Requirement: Take the lines below from the first through the one that contains "The run: geometry" and copy them exactly.

━━━━━━━━━━━━━━━━

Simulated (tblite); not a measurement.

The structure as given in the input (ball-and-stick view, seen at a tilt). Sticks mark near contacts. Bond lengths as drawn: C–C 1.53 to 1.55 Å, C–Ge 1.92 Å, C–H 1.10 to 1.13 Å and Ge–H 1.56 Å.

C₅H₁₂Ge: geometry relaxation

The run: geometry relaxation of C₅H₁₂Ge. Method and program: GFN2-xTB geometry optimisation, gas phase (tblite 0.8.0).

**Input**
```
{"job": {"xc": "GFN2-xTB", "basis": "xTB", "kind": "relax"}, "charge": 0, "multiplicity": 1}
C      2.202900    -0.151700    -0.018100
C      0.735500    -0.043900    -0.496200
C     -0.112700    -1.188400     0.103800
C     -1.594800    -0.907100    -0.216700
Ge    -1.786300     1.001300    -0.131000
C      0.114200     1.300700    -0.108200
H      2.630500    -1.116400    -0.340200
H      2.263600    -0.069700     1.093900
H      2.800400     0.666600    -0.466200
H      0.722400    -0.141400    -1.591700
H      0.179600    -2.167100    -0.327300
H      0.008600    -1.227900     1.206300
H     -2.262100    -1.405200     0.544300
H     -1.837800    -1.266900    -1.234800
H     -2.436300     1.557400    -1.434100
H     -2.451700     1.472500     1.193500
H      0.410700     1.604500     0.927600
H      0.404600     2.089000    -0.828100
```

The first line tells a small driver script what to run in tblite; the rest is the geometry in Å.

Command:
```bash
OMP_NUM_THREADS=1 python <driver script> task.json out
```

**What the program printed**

━━━━━━━━━━━━━━━━

Response:
Simulated (tblite); not a measurement.

The structure as given in the input (ball-and-stick view, seen at a tilt). Sticks mark near contacts. Bond lengths as drawn: C–C 1.53 to 1.55 Å, C–Ge 1.92 Å, C–H 1.10 to 1.13 Å and Ge–H 1.56 Å.

C₅H₁₂Ge: geometry relaxation

The run: geometry relaxation of C₅H₁₂Ge. Method and program: GFN2-xTB geometry optimisation, gas phase (tblite 0.8.0).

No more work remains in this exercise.